• **Supplied information**
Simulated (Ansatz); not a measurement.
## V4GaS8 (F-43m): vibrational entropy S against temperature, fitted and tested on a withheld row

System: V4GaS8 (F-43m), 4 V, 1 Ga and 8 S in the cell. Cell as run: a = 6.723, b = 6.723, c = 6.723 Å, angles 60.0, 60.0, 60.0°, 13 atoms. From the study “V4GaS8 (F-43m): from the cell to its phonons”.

• **Work order**
The required output is the exact run of lines from the beginning of the records to the line with "## V4GaS8 (F-43m): vibrational", that line included.

• **Answer box**
Simulated (Ansatz); not a measurement.
## V4GaS8 (F-43m): vibrational entropy S against temperature, fitted and tested on a withheld row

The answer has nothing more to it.